• EXERCISE DATA:
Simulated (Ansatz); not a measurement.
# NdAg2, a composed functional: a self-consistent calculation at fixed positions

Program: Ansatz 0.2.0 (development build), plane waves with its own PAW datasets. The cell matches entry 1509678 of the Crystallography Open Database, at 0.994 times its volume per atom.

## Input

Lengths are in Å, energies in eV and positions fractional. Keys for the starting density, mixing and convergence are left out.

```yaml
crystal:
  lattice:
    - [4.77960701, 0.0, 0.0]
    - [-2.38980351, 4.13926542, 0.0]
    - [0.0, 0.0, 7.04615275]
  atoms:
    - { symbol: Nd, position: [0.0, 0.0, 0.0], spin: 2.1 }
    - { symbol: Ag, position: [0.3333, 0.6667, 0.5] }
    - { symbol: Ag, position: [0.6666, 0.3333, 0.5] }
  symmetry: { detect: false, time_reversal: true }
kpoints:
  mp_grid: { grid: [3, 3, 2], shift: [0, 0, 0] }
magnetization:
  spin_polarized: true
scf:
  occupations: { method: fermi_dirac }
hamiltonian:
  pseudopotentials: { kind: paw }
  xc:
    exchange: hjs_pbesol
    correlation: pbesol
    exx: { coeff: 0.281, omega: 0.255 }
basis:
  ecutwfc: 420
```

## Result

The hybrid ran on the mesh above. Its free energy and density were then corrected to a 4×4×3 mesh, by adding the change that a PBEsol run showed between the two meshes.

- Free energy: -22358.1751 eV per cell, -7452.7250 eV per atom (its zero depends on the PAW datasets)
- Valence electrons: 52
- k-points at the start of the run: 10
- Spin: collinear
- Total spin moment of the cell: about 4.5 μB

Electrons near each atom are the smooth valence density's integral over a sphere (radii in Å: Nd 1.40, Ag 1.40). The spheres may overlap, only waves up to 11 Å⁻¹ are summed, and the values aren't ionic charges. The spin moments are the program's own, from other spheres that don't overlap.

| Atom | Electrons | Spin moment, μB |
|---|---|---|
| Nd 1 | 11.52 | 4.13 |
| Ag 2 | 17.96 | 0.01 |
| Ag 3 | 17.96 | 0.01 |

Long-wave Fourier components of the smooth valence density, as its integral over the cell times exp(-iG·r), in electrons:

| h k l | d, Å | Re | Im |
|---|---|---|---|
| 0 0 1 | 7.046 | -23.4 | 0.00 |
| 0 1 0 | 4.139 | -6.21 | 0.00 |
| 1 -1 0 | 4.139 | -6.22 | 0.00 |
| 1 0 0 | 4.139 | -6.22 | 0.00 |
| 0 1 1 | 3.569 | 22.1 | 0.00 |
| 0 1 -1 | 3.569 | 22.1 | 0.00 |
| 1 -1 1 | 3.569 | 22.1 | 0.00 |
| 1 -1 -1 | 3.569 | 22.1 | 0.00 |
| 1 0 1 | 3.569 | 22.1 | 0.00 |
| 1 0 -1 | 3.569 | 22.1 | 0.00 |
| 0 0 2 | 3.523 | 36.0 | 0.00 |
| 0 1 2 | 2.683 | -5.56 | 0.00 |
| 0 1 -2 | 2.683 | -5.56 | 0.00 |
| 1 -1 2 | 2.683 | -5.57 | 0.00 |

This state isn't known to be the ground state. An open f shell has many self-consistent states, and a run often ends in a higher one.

• WORK ORDER: Using the listing above, return word for word each line from the one that has "- Free energy: -22358.1751" through the one that has "- Total spin moment of the cell: about 4.5 μB", and no line outside that range.

• TASK ANSWER:
- Free energy: -22358.1751 eV per cell, -7452.7250 eV per atom (its zero depends on the PAW datasets)
- Valence electrons: 52
- k-points at the start of the run: 10
- Spin: collinear
- Total spin moment of the cell: about 4.5 μB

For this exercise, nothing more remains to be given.